WORK REQUEST:
Transcribe the stretch of entries below from the line with "# Structure of Ag₂HgI₄" through the line with "Each Ag has", exactly and with both ends included; leave out all other lines.

DATA SECTION:
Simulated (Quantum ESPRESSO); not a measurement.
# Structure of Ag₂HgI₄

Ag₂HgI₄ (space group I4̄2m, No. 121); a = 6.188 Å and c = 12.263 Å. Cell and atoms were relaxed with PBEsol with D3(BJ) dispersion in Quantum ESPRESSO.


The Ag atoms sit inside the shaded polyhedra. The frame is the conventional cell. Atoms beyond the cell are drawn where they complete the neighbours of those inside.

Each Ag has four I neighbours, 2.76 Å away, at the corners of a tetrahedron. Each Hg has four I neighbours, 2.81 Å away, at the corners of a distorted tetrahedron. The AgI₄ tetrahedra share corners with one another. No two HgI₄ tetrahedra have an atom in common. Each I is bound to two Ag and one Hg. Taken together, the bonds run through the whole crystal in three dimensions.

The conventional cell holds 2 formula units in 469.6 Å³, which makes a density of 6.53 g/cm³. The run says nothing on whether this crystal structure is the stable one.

SOLUTION:
# Structure of Ag₂HgI₄

Ag₂HgI₄ (space group I4̄2m, No. 121); a = 6.188 Å and c = 12.263 Å. Cell and atoms were relaxed with PBEsol with D3(BJ) dispersion in Quantum ESPRESSO.


The Ag atoms sit inside the shaded polyhedra. The frame is the conventional cell. Atoms beyond the cell are drawn where they complete the neighbours of those inside.

Each Ag has four I neighbours, 2.76 Å away, at the corners of a tetrahedron. Each Hg has four I neighbours, 2.81 Å away, at the corners of a distorted tetrahedron. The AgI₄ tetrahedra share corners with one another. No two HgI₄ tetrahedra have an atom in common. Each I is bound to two Ag and one Hg. Taken together, the bonds run through the whole crystal in three dimensions.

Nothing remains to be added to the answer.